====== LISTED ENTRIES ======

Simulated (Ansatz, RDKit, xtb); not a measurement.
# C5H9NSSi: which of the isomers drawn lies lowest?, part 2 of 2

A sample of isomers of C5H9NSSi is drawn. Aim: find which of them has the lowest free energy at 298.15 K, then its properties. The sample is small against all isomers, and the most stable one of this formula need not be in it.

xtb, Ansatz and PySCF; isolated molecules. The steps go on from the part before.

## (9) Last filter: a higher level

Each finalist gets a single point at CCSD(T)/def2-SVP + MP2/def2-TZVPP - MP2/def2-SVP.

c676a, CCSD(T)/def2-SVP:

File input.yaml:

======

What is needed is an exact copy of the entries from their first line down to the line with "# C5H9NSSi: which", that line included, and nothing beyond it.

Simulated (Ansatz, RDKit, xtb); not a measurement.
# C5H9NSSi: which of the isomers drawn lies lowest?, part 2 of 2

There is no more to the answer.